ASSIGNMENT: The expected result is the material below, reproduced exactly from its first line through the line containing "Bi monolayer; a".

DATA TO EXAMINE:
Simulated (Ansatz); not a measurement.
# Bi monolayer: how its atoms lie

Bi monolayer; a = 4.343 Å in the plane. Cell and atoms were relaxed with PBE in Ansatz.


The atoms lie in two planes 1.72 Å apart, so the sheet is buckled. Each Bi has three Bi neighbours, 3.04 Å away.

SOLUTION:
Simulated (Ansatz); not a measurement.
# Bi monolayer: how its atoms lie

Bi monolayer; a = 4.343 Å in the plane. Cell and atoms were relaxed with PBE in Ansatz.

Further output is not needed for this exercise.